:: Supplied records ::
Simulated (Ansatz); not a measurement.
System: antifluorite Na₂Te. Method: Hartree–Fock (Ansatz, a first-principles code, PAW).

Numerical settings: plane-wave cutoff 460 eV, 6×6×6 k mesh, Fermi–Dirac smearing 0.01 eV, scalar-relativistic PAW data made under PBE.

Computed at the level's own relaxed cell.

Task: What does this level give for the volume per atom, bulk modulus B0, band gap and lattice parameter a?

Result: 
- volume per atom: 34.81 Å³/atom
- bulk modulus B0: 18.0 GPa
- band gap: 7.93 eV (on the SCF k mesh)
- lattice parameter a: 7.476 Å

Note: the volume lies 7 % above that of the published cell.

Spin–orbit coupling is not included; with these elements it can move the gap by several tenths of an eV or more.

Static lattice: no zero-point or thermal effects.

:: Action item ::
Make a word-for-word copy of the records.

:: Response box ::
Simulated (Ansatz); not a measurement.
System: antifluorite Na₂Te. Method: Hartree–Fock (Ansatz, a first-principles code, PAW).

Numerical settings: plane-wave cutoff 460 eV, 6×6×6 k mesh, Fermi–Dirac smearing 0.01 eV, scalar-relativistic PAW data made under PBE.

Computed at the level's own relaxed cell.

Task: What does this level give for the volume per atom, bulk modulus B0, band gap and lattice parameter a?

Result: 
- volume per atom: 34.81 Å³/atom
- bulk modulus B0: 18.0 GPa
- band gap: 7.93 eV (on the SCF k mesh)
- lattice parameter a: 7.476 Å

Note: the volume lies 7 % above that of the published cell.

Spin–orbit coupling is not included; with these elements it can move the gap by several tenths of an eV or more.

Static lattice: no zero-point or thermal effects.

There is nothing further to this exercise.